▶ [Excerpted data]:
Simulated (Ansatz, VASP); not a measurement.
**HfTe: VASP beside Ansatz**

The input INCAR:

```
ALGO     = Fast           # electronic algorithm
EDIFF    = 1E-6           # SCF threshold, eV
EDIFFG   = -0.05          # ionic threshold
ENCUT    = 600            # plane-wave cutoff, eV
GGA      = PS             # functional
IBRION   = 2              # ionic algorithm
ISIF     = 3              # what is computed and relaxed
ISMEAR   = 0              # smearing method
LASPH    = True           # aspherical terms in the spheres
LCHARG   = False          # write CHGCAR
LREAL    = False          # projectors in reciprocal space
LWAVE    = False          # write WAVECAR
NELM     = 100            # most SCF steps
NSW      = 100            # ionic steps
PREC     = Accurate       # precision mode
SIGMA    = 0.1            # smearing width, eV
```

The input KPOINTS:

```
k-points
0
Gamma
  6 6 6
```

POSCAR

▶ [Activity]:
The answer should contain every line of the data, unchanged.

▶ [Worked solution]:
Simulated (Ansatz, VASP); not a measurement.
**HfTe: VASP beside Ansatz**

The input INCAR:

```
ALGO     = Fast           # electronic algorithm
EDIFF    = 1E-6           # SCF threshold, eV
EDIFFG   = -0.05          # ionic threshold
ENCUT    = 600            # plane-wave cutoff, eV
GGA      = PS             # functional
IBRION   = 2              # ionic algorithm
ISIF     = 3              # what is computed and relaxed
ISMEAR   = 0              # smearing method
LASPH    = True           # aspherical terms in the spheres
LCHARG   = False          # write CHGCAR
LREAL    = False          # projectors in reciprocal space
LWAVE    = False          # write WAVECAR
NELM     = 100            # most SCF steps
NSW      = 100            # ionic steps
PREC     = Accurate       # precision mode
SIGMA    = 0.1            # smearing width, eV
```

The input KPOINTS:

```
k-points
0
Gamma
  6 6 6
```

POSCAR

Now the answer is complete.